WORK REQUEST:
Repeat the records below in their entirety, exactly.

▶

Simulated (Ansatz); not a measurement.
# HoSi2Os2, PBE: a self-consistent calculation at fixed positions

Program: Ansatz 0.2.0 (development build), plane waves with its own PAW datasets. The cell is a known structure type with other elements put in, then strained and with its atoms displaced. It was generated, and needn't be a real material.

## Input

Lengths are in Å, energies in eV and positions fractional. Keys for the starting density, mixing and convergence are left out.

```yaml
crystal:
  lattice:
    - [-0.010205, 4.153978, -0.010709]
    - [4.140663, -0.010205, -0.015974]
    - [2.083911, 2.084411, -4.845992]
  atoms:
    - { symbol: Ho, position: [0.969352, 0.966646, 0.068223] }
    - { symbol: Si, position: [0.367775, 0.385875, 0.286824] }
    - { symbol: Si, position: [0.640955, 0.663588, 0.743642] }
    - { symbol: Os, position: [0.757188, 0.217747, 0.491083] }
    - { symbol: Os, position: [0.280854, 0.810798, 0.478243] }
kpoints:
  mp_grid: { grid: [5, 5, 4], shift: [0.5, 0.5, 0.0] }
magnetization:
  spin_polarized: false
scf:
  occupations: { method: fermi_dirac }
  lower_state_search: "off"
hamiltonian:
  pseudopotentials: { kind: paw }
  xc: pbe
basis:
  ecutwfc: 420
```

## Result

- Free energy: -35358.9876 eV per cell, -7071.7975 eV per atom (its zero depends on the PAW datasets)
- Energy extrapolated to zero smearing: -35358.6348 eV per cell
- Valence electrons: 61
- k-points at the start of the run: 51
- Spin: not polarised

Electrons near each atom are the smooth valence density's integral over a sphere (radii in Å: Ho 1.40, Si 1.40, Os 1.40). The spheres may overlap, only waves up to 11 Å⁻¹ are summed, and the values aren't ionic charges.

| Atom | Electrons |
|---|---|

◀

PROBLEM SOLUTION:
Simulated (Ansatz); not a measurement.
# HoSi2Os2, PBE: a self-consistent calculation at fixed positions

Program: Ansatz 0.2.0 (development build), plane waves with its own PAW datasets. The cell is a known structure type with other elements put in, then strained and with its atoms displaced. It was generated, and needn't be a real material.

## Input

Lengths are in Å, energies in eV and positions fractional. Keys for the starting density, mixing and convergence are left out.

```yaml
crystal:
  lattice:
    - [-0.010205, 4.153978, -0.010709]
    - [4.140663, -0.010205, -0.015974]
    - [2.083911, 2.084411, -4.845992]
  atoms:
    - { symbol: Ho, position: [0.969352, 0.966646, 0.068223] }
    - { symbol: Si, position: [0.367775, 0.385875, 0.286824] }
    - { symbol: Si, position: [0.640955, 0.663588, 0.743642] }
    - { symbol: Os, position: [0.757188, 0.217747, 0.491083] }
    - { symbol: Os, position: [0.280854, 0.810798, 0.478243] }
kpoints:
  mp_grid: { grid: [5, 5, 4], shift: [0.5, 0.5, 0.0] }
magnetization:
  spin_polarized: false
scf:
  occupations: { method: fermi_dirac }
  lower_state_search: "off"
hamiltonian:
  pseudopotentials: { kind: paw }
  xc: pbe
basis:
  ecutwfc: 420
```

## Result

- Free energy: -35358.9876 eV per cell, -7071.7975 eV per atom (its zero depends on the PAW datasets)
- Energy extrapolated to zero smearing: -35358.6348 eV per cell
- Valence electrons: 61
- k-points at the start of the run: 51
- Spin: not polarised

Electrons near each atom are the smooth valence density's integral over a sphere (radii in Å: Ho 1.40, Si 1.40, Os 1.40). The spheres may overlap, only waves up to 11 Å⁻¹ are summed, and the values aren't ionic charges.

| Atom | Electrons |
|---|---|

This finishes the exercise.